============================================================

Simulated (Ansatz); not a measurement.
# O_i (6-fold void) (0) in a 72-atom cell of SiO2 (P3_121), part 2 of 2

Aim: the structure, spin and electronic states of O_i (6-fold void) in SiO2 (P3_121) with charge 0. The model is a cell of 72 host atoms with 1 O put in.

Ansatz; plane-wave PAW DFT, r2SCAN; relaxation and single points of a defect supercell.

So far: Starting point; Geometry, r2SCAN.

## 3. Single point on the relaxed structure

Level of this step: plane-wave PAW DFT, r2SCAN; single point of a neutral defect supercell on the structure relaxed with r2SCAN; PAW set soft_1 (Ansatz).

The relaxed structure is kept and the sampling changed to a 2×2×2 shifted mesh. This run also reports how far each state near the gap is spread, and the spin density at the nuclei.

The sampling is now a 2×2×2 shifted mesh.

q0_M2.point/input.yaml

============================================================

[ACTION ITEM]
All the records above need to be output exactly, with none omitted.

[TASK RESULT]
Simulated (Ansatz); not a measurement.
# O_i (6-fold void) (0) in a 72-atom cell of SiO2 (P3_121), part 2 of 2

Aim: the structure, spin and electronic states of O_i (6-fold void) in SiO2 (P3_121) with charge 0. The model is a cell of 72 host atoms with 1 O put in.

Ansatz; plane-wave PAW DFT, r2SCAN; relaxation and single points of a defect supercell.

So far: Starting point; Geometry, r2SCAN.

## 3. Single point on the relaxed structure

Level of this step: plane-wave PAW DFT, r2SCAN; single point of a neutral defect supercell on the structure relaxed with r2SCAN; PAW set soft_1 (Ansatz).

The relaxed structure is kept and the sampling changed to a 2×2×2 shifted mesh. This run also reports how far each state near the gap is spread, and the spin density at the nuclei.

The sampling is now a 2×2×2 shifted mesh.

q0_M2.point/input.yaml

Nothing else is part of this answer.